> [Requirement]: In the entries below, find the line containing "Program: Ansatz 0.2.0" and the line containing "- k-points at the start of the run: 13". Copy those two lines and everything between them exactly, and only that.

> [Data for review]:
- Opening Delimiter -

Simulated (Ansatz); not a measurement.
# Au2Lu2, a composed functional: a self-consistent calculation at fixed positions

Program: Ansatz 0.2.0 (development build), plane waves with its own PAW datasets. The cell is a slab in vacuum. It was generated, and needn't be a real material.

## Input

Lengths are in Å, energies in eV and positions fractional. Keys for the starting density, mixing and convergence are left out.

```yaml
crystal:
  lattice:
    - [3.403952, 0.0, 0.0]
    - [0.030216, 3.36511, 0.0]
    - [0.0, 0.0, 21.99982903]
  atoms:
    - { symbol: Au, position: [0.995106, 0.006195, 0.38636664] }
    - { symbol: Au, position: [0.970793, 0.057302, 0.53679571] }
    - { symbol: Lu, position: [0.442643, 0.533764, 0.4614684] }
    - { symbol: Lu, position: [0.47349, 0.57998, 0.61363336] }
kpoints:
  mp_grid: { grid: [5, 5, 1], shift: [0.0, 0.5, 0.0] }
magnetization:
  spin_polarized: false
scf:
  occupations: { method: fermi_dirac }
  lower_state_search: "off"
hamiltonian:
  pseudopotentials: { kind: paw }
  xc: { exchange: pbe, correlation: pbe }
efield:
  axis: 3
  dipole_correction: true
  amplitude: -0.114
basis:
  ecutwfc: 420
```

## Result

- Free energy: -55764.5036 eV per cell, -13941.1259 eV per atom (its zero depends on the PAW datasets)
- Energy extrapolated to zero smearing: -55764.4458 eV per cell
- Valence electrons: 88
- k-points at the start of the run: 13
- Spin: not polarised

- Closing Delimiter -

> [Task response]:
Program: Ansatz 0.2.0 (development build), plane waves with its own PAW datasets. The cell is a slab in vacuum. It was generated, and needn't be a real material.

## Input

Lengths are in Å, energies in eV and positions fractional. Keys for the starting density, mixing and convergence are left out.

```yaml
crystal:
  lattice:
    - [3.403952, 0.0, 0.0]
    - [0.030216, 3.36511, 0.0]
    - [0.0, 0.0, 21.99982903]
  atoms:
    - { symbol: Au, position: [0.995106, 0.006195, 0.38636664] }
    - { symbol: Au, position: [0.970793, 0.057302, 0.53679571] }
    - { symbol: Lu, position: [0.442643, 0.533764, 0.4614684] }
    - { symbol: Lu, position: [0.47349, 0.57998, 0.61363336] }
kpoints:
  mp_grid: { grid: [5, 5, 1], shift: [0.0, 0.5, 0.0] }
magnetization:
  spin_polarized: false
scf:
  occupations: { method: fermi_dirac }
  lower_state_search: "off"
hamiltonian:
  pseudopotentials: { kind: paw }
  xc: { exchange: pbe, correlation: pbe }
efield:
  axis: 3
  dipole_correction: true
  amplitude: -0.114
basis:
  ecutwfc: 420
```

## Result

- Free energy: -55764.5036 eV per cell, -13941.1259 eV per atom (its zero depends on the PAW datasets)
- Energy extrapolated to zero smearing: -55764.4458 eV per cell
- Valence electrons: 88
- k-points at the start of the run: 13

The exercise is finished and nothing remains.